★ ★ ★ ★ ★ ★ ★
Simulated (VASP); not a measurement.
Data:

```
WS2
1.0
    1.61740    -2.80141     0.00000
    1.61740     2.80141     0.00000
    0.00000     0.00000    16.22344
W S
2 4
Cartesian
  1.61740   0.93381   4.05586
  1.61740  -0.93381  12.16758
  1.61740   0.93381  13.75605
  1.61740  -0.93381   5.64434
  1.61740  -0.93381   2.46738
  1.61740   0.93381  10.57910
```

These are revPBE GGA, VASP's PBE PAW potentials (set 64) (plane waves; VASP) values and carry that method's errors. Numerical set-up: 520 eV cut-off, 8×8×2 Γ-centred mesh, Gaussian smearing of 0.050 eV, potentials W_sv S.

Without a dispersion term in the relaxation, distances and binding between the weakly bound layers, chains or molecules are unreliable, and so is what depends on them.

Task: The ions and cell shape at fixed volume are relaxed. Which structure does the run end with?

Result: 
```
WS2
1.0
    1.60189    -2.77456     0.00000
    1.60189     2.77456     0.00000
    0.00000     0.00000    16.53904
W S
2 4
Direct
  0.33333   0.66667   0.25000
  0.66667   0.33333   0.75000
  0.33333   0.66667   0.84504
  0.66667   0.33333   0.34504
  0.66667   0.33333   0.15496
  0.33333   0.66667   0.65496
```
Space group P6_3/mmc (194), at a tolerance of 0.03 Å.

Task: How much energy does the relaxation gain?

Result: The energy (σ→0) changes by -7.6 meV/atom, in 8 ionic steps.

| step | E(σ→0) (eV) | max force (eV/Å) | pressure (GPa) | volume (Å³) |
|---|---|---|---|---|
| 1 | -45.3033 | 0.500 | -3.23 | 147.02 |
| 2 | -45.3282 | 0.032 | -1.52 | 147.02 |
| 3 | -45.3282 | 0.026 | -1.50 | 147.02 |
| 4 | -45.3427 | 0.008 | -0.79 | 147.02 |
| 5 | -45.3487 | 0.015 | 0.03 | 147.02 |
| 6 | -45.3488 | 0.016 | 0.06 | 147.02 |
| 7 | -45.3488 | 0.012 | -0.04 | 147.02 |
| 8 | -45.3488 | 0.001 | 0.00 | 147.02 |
★ ★ ★ ★ ★ ★ ★

## Assigned task
Please give an exact copy of the lines above, beginning with the line containing "Task: How much" and running through the line containing "-0.04 | 147.02 |", and of no other lines.

## Your response
Task: How much energy does the relaxation gain?

Result: The energy (σ→0) changes by -7.6 meV/atom, in 8 ionic steps.

| step | E(σ→0) (eV) | max force (eV/Å) | pressure (GPa) | volume (Å³) |
|---|---|---|---|---|
| 1 | -45.3033 | 0.500 | -3.23 | 147.02 |
| 2 | -45.3282 | 0.032 | -1.52 | 147.02 |
| 3 | -45.3282 | 0.026 | -1.50 | 147.02 |
| 4 | -45.3427 | 0.008 | -0.79 | 147.02 |
| 5 | -45.3487 | 0.015 | 0.03 | 147.02 |
| 6 | -45.3488 | 0.016 | 0.06 | 147.02 |
| 7 | -45.3488 | 0.012 | -0.04 | 147.02 |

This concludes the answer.